▸ Required action: Starting at the line that holds "Elastic constants (GPa)" and stopping at the line that holds "Finite-difference elastic constants", restate the records below word for word, with both of those lines included.

▸ Provided information:
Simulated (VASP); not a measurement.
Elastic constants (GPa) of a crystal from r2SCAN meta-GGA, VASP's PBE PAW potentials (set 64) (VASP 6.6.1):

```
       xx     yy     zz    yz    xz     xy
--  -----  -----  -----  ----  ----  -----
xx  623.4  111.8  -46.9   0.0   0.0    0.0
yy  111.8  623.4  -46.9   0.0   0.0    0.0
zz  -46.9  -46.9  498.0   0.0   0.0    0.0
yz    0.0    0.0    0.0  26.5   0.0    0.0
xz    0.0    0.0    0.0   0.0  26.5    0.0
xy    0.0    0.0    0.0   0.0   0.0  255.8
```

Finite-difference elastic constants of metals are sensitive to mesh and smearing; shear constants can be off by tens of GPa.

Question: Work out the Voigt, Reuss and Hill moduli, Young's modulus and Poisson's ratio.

▸ Task result:
Elastic constants (GPa) of a crystal from r2SCAN meta-GGA, VASP's PBE PAW potentials (set 64) (VASP 6.6.1):

```
       xx     yy     zz    yz    xz     xy
--  -----  -----  -----  ----  ----  -----
xx  623.4  111.8  -46.9   0.0   0.0    0.0
yy  111.8  623.4  -46.9   0.0   0.0    0.0
zz  -46.9  -46.9  498.0   0.0   0.0    0.0
yz    0.0    0.0    0.0  26.5   0.0    0.0
xz    0.0    0.0    0.0   0.0  26.5    0.0
xy    0.0    0.0    0.0   0.0   0.0  255.8
```

Finite-difference elastic constants of metals are sensitive to mesh and smearing; shear constants can be off by tens of GPa.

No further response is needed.